──────── PROVIDED RECORDS

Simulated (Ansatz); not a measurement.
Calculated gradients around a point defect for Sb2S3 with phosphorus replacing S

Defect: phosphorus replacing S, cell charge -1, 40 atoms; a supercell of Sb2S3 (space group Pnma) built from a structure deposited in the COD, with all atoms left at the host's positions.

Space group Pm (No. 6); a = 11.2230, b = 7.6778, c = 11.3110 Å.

────────────────

WORK ORDER: Repeat the data exactly, with every line included.

ANSWER SPACE:
Simulated (Ansatz); not a measurement.
Calculated gradients around a point defect for Sb2S3 with phosphorus replacing S

Defect: phosphorus replacing S, cell charge -1, 40 atoms; a supercell of Sb2S3 (space group Pnma) built from a structure deposited in the COD, with all atoms left at the host's positions.

Space group Pm (No. 6); a = 11.2230, b = 7.6778, c = 11.3110 Å.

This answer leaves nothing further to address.